^^^^

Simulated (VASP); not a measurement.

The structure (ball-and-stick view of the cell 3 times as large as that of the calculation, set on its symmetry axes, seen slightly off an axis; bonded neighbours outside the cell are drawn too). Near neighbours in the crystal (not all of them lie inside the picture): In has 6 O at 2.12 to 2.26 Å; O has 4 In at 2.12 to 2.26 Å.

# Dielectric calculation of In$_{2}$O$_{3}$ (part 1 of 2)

^^^^

▸ Requirement
Your job is to output all of the material exactly.

▸ Written solution
Simulated (VASP); not a measurement.

The structure (ball-and-stick view of the cell 3 times as large as that of the calculation, set on its symmetry axes, seen slightly off an axis; bonded neighbours outside the cell are drawn too). Near neighbours in the crystal (not all of them lie inside the picture): In has 6 O at 2.12 to 2.26 Å; O has 4 In at 2.12 to 2.26 Å.

# Dielectric calculation of In$_{2}$O$_{3}$ (part 1 of 2)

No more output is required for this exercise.